- ENTRIES SUPPLIED
======
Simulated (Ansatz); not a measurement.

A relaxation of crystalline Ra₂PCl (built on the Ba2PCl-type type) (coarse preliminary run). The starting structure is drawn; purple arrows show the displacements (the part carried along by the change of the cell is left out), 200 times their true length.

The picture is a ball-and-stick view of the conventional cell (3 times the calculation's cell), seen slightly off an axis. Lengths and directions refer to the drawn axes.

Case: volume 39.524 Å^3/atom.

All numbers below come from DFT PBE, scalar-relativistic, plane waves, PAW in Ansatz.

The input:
======

- EXERCISE
Print again the lines of the entries above that fall between the line holding "A relaxation of" and the line holding "All numbers below", inclusive, exactly as they stand.

- RESPONSE
A relaxation of crystalline Ra₂PCl (built on the Ba2PCl-type type) (coarse preliminary run). The starting structure is drawn; purple arrows show the displacements (the part carried along by the change of the cell is left out), 200 times their true length.

The picture is a ball-and-stick view of the conventional cell (3 times the calculation's cell), seen slightly off an axis. Lengths and directions refer to the drawn axes.

Case: volume 39.524 Å^3/atom.

All numbers below come from DFT PBE, scalar-relativistic, plane waves, PAW in Ansatz.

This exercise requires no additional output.